WORK TASK — Copy the first line of the material below and every later line through the line containing "Levels of theory", without any other output.

RECORDED DATA —
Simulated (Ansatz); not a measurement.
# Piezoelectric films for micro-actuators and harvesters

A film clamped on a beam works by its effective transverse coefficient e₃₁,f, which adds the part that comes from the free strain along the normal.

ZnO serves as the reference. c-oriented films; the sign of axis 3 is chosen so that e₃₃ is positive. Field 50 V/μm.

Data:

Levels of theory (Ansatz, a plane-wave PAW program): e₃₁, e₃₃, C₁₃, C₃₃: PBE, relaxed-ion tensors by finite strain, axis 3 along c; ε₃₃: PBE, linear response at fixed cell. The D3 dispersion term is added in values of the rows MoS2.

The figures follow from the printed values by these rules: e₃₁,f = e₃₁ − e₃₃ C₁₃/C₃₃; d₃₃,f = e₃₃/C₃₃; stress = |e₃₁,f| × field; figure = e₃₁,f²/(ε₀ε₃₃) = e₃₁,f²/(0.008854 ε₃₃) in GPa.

WRITTEN RESPONSE —
Simulated (Ansatz); not a measurement.
# Piezoelectric films for micro-actuators and harvesters

A film clamped on a beam works by its effective transverse coefficient e₃₁,f, which adds the part that comes from the free strain along the normal.

ZnO serves as the reference. c-oriented films; the sign of axis 3 is chosen so that e₃₃ is positive. Field 50 V/μm.

Data:

Levels of theory (Ansatz, a plane-wave PAW program): e₃₁, e₃₃, C₁₃, C₃₃: PBE, relaxed-ion tensors by finite strain, axis 3 along c; ε₃₃: PBE, linear response at fixed cell. The D3 dispersion term is added in values of the rows MoS2.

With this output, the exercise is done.